INFORMATION:
◆ ◆ ◆

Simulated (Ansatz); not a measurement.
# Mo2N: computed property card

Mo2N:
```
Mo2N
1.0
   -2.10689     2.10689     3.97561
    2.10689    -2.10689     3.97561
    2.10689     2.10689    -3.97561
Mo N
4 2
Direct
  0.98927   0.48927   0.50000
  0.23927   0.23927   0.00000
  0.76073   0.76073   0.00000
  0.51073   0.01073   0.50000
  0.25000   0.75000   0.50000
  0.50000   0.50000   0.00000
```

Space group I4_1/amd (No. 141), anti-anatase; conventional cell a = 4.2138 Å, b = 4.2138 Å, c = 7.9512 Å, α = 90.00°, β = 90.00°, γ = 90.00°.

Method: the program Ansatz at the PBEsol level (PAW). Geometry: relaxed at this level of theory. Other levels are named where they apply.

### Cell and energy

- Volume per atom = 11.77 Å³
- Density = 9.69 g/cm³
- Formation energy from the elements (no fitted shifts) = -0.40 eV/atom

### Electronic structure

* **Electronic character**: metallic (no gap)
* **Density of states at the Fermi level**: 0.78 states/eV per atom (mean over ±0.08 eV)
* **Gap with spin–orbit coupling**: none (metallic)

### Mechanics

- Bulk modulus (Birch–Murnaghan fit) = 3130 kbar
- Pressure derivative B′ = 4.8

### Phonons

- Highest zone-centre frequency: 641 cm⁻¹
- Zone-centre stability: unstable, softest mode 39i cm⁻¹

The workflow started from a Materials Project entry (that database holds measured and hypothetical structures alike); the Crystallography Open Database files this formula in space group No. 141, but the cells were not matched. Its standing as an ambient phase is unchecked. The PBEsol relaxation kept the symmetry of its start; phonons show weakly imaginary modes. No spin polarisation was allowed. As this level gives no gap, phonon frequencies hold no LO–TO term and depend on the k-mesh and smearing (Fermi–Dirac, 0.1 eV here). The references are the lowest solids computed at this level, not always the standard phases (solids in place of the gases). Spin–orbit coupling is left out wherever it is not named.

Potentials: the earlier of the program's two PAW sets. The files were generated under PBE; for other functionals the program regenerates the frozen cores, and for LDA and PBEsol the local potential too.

◆ ◆ ◆

WORK TASK:
Quote every line from the beginning of the entries up to and including the line that contains "- Density = 9.69 g/cm³".

WRITTEN SOLUTION:
Simulated (Ansatz); not a measurement.
# Mo2N: computed property card

Mo2N:
```
Mo2N
1.0
   -2.10689     2.10689     3.97561
    2.10689    -2.10689     3.97561
    2.10689     2.10689    -3.97561
Mo N
4 2
Direct
  0.98927   0.48927   0.50000
  0.23927   0.23927   0.00000
  0.76073   0.76073   0.00000
  0.51073   0.01073   0.50000
  0.25000   0.75000   0.50000
  0.50000   0.50000   0.00000
```

Space group I4_1/amd (No. 141), anti-anatase; conventional cell a = 4.2138 Å, b = 4.2138 Å, c = 7.9512 Å, α = 90.00°, β = 90.00°, γ = 90.00°.

Method: the program Ansatz at the PBEsol level (PAW). Geometry: relaxed at this level of theory. Other levels are named where they apply.

### Cell and energy

- Volume per atom = 11.77 Å³
- Density = 9.69 g/cm³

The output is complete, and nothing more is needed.